------------------------

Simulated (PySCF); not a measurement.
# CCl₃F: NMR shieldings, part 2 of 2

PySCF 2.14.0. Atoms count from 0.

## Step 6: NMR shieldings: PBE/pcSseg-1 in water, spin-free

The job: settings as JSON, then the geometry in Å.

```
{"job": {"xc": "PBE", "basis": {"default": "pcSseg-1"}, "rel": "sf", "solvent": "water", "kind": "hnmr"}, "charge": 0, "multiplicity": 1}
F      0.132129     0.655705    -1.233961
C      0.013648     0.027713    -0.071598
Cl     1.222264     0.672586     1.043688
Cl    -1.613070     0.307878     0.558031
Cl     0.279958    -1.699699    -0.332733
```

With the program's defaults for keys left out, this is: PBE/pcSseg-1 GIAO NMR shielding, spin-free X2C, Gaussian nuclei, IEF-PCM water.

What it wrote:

------------------------

▸ Work request
The entire listing must be repeated without a single change.

▸ Worked solution
Simulated (PySCF); not a measurement.
# CCl₃F: NMR shieldings, part 2 of 2

PySCF 2.14.0. Atoms count from 0.

## Step 6: NMR shieldings: PBE/pcSseg-1 in water, spin-free

The job: settings as JSON, then the geometry in Å.

```
{"job": {"xc": "PBE", "basis": {"default": "pcSseg-1"}, "rel": "sf", "solvent": "water", "kind": "hnmr"}, "charge": 0, "multiplicity": 1}
F      0.132129     0.655705    -1.233961
C      0.013648     0.027713    -0.071598
Cl     1.222264     0.672586     1.043688
Cl    -1.613070     0.307878     0.558031
Cl     0.279958    -1.699699    -0.332733
```

With the program's defaults for keys left out, this is: PBE/pcSseg-1 GIAO NMR shielding, spin-free X2C, Gaussian nuclei, IEF-PCM water.

What it wrote:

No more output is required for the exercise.